● DATASET ENTRIES
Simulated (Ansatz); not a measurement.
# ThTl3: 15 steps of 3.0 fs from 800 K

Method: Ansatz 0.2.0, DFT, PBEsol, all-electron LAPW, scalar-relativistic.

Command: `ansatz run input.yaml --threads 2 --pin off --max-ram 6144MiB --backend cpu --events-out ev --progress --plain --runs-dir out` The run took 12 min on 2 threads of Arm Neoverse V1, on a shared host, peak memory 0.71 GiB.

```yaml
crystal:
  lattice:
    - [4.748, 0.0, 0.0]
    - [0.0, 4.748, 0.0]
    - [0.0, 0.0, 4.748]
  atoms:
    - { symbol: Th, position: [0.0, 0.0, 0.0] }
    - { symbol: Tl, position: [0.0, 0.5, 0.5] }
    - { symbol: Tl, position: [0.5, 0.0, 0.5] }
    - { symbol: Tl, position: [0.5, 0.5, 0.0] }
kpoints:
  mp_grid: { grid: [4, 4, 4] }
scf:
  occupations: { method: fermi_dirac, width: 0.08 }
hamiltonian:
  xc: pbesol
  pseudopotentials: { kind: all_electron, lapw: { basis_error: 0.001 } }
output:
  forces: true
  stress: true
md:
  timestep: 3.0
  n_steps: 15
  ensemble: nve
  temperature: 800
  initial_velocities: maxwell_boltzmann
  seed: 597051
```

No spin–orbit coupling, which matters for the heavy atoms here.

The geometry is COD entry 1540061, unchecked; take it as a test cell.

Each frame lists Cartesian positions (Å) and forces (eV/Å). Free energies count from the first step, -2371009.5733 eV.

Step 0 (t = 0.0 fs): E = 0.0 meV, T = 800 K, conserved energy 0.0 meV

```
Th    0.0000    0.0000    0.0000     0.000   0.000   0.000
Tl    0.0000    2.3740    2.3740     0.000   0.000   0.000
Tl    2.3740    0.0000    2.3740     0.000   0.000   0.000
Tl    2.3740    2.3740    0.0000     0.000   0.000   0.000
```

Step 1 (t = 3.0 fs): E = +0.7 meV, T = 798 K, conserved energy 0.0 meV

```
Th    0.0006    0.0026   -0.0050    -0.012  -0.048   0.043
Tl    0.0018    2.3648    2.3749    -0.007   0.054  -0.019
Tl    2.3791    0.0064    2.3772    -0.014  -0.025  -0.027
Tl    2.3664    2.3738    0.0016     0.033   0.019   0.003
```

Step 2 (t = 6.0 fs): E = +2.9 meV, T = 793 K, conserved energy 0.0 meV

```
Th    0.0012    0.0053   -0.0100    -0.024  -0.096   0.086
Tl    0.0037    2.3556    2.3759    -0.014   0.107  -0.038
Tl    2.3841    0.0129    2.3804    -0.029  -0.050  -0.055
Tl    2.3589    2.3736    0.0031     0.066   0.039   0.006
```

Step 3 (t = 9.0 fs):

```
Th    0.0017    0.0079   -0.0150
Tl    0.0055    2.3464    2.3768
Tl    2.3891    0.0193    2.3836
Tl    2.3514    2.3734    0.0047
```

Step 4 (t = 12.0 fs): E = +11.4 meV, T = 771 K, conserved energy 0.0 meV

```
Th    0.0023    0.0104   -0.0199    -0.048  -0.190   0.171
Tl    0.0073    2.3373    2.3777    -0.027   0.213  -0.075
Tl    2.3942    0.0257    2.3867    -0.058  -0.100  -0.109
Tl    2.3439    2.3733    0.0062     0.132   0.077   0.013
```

● ACTION ITEM
Return, word for word, every line from the top of the entries down to the line that holds "The geometry is", both included.

● WORKED SOLUTION
Simulated (Ansatz); not a measurement.
# ThTl3: 15 steps of 3.0 fs from 800 K

Method: Ansatz 0.2.0, DFT, PBEsol, all-electron LAPW, scalar-relativistic.

Command: `ansatz run input.yaml --threads 2 --pin off --max-ram 6144MiB --backend cpu --events-out ev --progress --plain --runs-dir out` The run took 12 min on 2 threads of Arm Neoverse V1, on a shared host, peak memory 0.71 GiB.

```yaml
crystal:
  lattice:
    - [4.748, 0.0, 0.0]
    - [0.0, 4.748, 0.0]
    - [0.0, 0.0, 4.748]
  atoms:
    - { symbol: Th, position: [0.0, 0.0, 0.0] }
    - { symbol: Tl, position: [0.0, 0.5, 0.5] }
    - { symbol: Tl, position: [0.5, 0.0, 0.5] }
    - { symbol: Tl, position: [0.5, 0.5, 0.0] }
kpoints:
  mp_grid: { grid: [4, 4, 4] }
scf:
  occupations: { method: fermi_dirac, width: 0.08 }
hamiltonian:
  xc: pbesol
  pseudopotentials: { kind: all_electron, lapw: { basis_error: 0.001 } }
output:
  forces: true
  stress: true
md:
  timestep: 3.0
  n_steps: 15
  ensemble: nve
  temperature: 800
  initial_velocities: maxwell_boltzmann
  seed: 597051
```

No spin–orbit coupling, which matters for the heavy atoms here.

The geometry is COD entry 1540061, unchecked; take it as a test cell.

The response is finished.